*WORK ORDER*. Each record that follows must be printed exactly as given.

◇ ◇ ◇
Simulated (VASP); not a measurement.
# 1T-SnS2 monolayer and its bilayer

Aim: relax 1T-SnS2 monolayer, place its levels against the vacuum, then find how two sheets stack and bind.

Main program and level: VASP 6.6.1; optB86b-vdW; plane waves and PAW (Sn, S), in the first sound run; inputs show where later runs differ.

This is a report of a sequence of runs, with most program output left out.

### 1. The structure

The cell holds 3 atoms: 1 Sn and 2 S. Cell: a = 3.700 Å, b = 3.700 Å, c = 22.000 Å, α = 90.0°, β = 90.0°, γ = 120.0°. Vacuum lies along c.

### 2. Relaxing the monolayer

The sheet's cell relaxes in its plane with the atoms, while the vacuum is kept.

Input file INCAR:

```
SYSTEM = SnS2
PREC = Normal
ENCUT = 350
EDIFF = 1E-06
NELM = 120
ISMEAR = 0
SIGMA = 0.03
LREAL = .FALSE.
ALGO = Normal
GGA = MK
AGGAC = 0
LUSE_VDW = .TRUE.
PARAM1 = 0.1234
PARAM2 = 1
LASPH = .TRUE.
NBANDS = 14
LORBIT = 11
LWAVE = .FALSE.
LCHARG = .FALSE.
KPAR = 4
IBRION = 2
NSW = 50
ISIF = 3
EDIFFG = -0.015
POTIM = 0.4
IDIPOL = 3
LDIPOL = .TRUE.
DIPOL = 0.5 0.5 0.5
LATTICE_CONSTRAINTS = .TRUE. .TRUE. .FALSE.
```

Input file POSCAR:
◇ ◇ ◇

*EXERCISE RESULT*.
Simulated (VASP); not a measurement.
# 1T-SnS2 monolayer and its bilayer

Aim: relax 1T-SnS2 monolayer, place its levels against the vacuum, then find how two sheets stack and bind.

Main program and level: VASP 6.6.1; optB86b-vdW; plane waves and PAW (Sn, S), in the first sound run; inputs show where later runs differ.

This is a report of a sequence of runs, with most program output left out.

### 1. The structure

The cell holds 3 atoms: 1 Sn and 2 S. Cell: a = 3.700 Å, b = 3.700 Å, c = 22.000 Å, α = 90.0°, β = 90.0°, γ = 120.0°. Vacuum lies along c.

### 2. Relaxing the monolayer

The sheet's cell relaxes in its plane with the atoms, while the vacuum is kept.

Input file INCAR:

```
SYSTEM = SnS2
PREC = Normal
ENCUT = 350
EDIFF = 1E-06
NELM = 120
ISMEAR = 0
SIGMA = 0.03
LREAL = .FALSE.
ALGO = Normal
GGA = MK
AGGAC = 0
LUSE_VDW = .TRUE.
PARAM1 = 0.1234
PARAM2 = 1
LASPH = .TRUE.
NBANDS = 14
LORBIT = 11
LWAVE = .FALSE.
LCHARG = .FALSE.
KPAR = 4
IBRION = 2
NSW = 50
ISIF = 3
EDIFFG = -0.015
POTIM = 0.4
IDIPOL = 3
LDIPOL = .TRUE.
DIPOL = 0.5 0.5 0.5
LATTICE_CONSTRAINTS = .TRUE. .TRUE. .FALSE.
```

Input file POSCAR:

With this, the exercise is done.